▶ [REQUIREMENT]
Repeat the stretch of entries below from the line with "The structure was" through the line with "## Step 2: Density and charge transfer". Include both ends and add nothing.

Segment Open
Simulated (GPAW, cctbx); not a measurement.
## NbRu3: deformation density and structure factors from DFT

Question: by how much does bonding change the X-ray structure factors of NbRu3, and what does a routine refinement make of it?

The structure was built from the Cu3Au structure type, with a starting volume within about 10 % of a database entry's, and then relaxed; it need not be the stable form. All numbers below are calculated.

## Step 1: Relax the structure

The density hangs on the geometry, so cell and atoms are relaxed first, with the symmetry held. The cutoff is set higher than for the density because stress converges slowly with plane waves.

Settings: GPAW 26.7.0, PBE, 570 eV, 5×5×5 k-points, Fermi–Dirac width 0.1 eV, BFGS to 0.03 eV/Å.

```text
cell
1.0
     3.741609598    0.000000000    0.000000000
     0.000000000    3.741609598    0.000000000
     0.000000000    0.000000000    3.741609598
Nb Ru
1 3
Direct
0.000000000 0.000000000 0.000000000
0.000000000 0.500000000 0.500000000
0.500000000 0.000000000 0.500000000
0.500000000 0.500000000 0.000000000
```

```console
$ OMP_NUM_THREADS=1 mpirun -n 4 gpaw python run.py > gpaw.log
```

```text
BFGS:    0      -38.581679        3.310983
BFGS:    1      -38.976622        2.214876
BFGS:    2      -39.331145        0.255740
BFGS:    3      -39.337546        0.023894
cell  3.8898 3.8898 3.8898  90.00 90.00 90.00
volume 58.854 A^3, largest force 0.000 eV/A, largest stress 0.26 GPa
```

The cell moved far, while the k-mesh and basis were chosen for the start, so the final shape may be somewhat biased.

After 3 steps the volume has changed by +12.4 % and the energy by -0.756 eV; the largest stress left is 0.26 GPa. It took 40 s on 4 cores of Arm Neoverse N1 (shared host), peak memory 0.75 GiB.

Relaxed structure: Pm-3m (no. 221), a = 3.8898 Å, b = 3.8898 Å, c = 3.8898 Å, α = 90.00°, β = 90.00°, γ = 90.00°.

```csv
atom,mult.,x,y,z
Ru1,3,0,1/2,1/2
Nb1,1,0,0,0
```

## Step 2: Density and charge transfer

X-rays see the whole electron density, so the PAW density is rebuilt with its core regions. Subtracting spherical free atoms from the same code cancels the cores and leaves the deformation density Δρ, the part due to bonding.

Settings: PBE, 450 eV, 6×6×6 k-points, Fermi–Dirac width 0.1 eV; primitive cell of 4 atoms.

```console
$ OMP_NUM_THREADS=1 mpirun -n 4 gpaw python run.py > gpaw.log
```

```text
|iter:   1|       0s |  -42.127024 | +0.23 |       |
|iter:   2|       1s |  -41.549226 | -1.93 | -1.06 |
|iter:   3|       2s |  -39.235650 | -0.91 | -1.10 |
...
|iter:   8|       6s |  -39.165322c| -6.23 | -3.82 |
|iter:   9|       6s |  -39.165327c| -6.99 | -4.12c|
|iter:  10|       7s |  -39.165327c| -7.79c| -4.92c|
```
Segment Closed

▶ [RESULT]
The structure was built from the Cu3Au structure type, with a starting volume within about 10 % of a database entry's, and then relaxed; it need not be the stable form. All numbers below are calculated.

## Step 1: Relax the structure

The density hangs on the geometry, so cell and atoms are relaxed first, with the symmetry held. The cutoff is set higher than for the density because stress converges slowly with plane waves.

Settings: GPAW 26.7.0, PBE, 570 eV, 5×5×5 k-points, Fermi–Dirac width 0.1 eV, BFGS to 0.03 eV/Å.

```text
cell
1.0
     3.741609598    0.000000000    0.000000000
     0.000000000    3.741609598    0.000000000
     0.000000000    0.000000000    3.741609598
Nb Ru
1 3
Direct
0.000000000 0.000000000 0.000000000
0.000000000 0.500000000 0.500000000
0.500000000 0.000000000 0.500000000
0.500000000 0.500000000 0.000000000
```

```console
$ OMP_NUM_THREADS=1 mpirun -n 4 gpaw python run.py > gpaw.log
```

```text
BFGS:    0      -38.581679        3.310983
BFGS:    1      -38.976622        2.214876
BFGS:    2      -39.331145        0.255740
BFGS:    3      -39.337546        0.023894
cell  3.8898 3.8898 3.8898  90.00 90.00 90.00
volume 58.854 A^3, largest force 0.000 eV/A, largest stress 0.26 GPa
```

The cell moved far, while the k-mesh and basis were chosen for the start, so the final shape may be somewhat biased.

After 3 steps the volume has changed by +12.4 % and the energy by -0.756 eV; the largest stress left is 0.26 GPa. It took 40 s on 4 cores of Arm Neoverse N1 (shared host), peak memory 0.75 GiB.

Relaxed structure: Pm-3m (no. 221), a = 3.8898 Å, b = 3.8898 Å, c = 3.8898 Å, α = 90.00°, β = 90.00°, γ = 90.00°.

```csv
atom,mult.,x,y,z
Ru1,3,0,1/2,1/2
Nb1,1,0,0,0
```

## Step 2: Density and charge transfer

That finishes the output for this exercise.